_Work order_
Retype, word for word, every line from the one holding "Answer: ionic strength 0.0161 mol/kgw." through the one holding "Answer: Ba+2 59 %, BaSO4 41 % of the Ba." in the entries below, both included, and only those lines.

_Extracted entries_
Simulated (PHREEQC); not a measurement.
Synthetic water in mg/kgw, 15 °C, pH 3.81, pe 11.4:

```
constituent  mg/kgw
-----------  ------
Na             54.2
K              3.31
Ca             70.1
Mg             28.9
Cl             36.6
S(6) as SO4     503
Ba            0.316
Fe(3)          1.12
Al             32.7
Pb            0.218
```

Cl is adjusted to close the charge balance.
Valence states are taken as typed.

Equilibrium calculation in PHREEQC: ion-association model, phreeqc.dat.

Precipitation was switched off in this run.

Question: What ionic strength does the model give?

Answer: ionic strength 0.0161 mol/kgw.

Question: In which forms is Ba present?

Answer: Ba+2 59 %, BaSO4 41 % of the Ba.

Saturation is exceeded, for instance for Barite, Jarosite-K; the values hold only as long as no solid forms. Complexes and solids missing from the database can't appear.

_Task result_
Answer: ionic strength 0.0161 mol/kgw.

Question: In which forms is Ba present?

Answer: Ba+2 59 %, BaSO4 41 % of the Ba.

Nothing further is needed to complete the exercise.